• Work request:
Could you copy, exactly as written, every line from the first line of the records through the one containing "The cell was"?

==== Source information ====
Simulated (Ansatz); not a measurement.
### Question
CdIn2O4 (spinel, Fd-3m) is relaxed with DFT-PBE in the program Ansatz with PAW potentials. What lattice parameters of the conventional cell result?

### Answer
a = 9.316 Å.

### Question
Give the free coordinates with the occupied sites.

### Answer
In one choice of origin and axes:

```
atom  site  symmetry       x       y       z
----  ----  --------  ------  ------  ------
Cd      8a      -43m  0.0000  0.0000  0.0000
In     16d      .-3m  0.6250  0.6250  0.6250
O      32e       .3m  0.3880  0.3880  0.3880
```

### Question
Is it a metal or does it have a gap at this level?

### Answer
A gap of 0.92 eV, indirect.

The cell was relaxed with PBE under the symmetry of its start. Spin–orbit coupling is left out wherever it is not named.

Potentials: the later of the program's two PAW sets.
====

• Exercise answer:
Simulated (Ansatz); not a measurement.
### Question
CdIn2O4 (spinel, Fd-3m) is relaxed with DFT-PBE in the program Ansatz with PAW potentials. What lattice parameters of the conventional cell result?

### Answer
a = 9.316 Å.

### Question
Give the free coordinates with the occupied sites.

### Answer
In one choice of origin and axes:

```
atom  site  symmetry       x       y       z
----  ----  --------  ------  ------  ------
Cd      8a      -43m  0.0000  0.0000  0.0000
In     16d      .-3m  0.6250  0.6250  0.6250
O      32e       .3m  0.3880  0.3880  0.3880
```

### Question
Is it a metal or does it have a gap at this level?

### Answer
A gap of 0.92 eV, indirect.

The cell was relaxed with PBE under the symmetry of its start. Spin–orbit coupling is left out wherever it is not named.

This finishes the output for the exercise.